+-------+

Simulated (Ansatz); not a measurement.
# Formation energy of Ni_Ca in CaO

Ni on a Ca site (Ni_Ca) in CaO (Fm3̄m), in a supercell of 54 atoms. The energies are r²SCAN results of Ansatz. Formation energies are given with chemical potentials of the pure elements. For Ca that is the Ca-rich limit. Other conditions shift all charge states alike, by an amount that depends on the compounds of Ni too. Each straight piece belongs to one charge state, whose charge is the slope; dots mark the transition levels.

+-------+

* Activity *
Word for word, transcribe all of the material.

* Reply *
Simulated (Ansatz); not a measurement.
# Formation energy of Ni_Ca in CaO

Ni on a Ca site (Ni_Ca) in CaO (Fm3̄m), in a supercell of 54 atoms. The energies are r²SCAN results of Ansatz. Formation energies are given with chemical potentials of the pure elements. For Ca that is the Ca-rich limit. Other conditions shift all charge states alike, by an amount that depends on the compounds of Ni too. Each straight piece belongs to one charge state, whose charge is the slope; dots mark the transition levels.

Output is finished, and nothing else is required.